□ □ □ □ □ □ □

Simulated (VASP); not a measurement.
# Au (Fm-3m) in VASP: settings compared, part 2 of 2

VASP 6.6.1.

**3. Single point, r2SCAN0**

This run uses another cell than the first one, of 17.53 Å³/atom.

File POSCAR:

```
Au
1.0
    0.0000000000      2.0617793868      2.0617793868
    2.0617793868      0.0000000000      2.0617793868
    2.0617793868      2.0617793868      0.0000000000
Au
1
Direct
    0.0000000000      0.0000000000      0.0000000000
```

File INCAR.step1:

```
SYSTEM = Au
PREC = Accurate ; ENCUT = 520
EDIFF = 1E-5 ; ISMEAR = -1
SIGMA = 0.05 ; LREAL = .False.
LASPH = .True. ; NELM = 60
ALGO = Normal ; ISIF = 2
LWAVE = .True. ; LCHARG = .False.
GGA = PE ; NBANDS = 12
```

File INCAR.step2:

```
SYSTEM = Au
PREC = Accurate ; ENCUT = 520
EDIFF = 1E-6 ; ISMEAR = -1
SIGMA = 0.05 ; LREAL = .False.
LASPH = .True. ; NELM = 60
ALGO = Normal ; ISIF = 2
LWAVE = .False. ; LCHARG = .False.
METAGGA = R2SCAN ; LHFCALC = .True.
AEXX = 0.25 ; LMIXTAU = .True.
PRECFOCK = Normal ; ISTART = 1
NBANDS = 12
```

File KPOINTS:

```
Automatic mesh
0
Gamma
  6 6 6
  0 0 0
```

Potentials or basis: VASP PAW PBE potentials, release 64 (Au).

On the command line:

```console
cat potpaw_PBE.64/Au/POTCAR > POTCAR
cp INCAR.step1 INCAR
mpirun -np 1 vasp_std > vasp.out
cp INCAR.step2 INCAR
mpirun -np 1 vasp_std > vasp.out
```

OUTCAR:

□ □ □ □ □ □ □

Type out again, exactly as written, the lines from the beginning of the material through the one containing "Potentials or basis: VASP".

Simulated (VASP); not a measurement.
# Au (Fm-3m) in VASP: settings compared, part 2 of 2

VASP 6.6.1.

**3. Single point, r2SCAN0**

This run uses another cell than the first one, of 17.53 Å³/atom.

File POSCAR:

```
Au
1.0
    0.0000000000      2.0617793868      2.0617793868
    2.0617793868      0.0000000000      2.0617793868
    2.0617793868      2.0617793868      0.0000000000
Au
1
Direct
    0.0000000000      0.0000000000      0.0000000000
```

File INCAR.step1:

```
SYSTEM = Au
PREC = Accurate ; ENCUT = 520
EDIFF = 1E-5 ; ISMEAR = -1
SIGMA = 0.05 ; LREAL = .False.
LASPH = .True. ; NELM = 60
ALGO = Normal ; ISIF = 2
LWAVE = .True. ; LCHARG = .False.
GGA = PE ; NBANDS = 12
```

File INCAR.step2:

```
SYSTEM = Au
PREC = Accurate ; ENCUT = 520
EDIFF = 1E-6 ; ISMEAR = -1
SIGMA = 0.05 ; LREAL = .False.
LASPH = .True. ; NELM = 60
ALGO = Normal ; ISIF = 2
LWAVE = .False. ; LCHARG = .False.
METAGGA = R2SCAN ; LHFCALC = .True.
AEXX = 0.25 ; LMIXTAU = .True.
PRECFOCK = Normal ; ISTART = 1
NBANDS = 12
```

File KPOINTS:

```
Automatic mesh
0
Gamma
  6 6 6
  0 0 0
```

Potentials or basis: VASP PAW PBE potentials, release 64 (Au).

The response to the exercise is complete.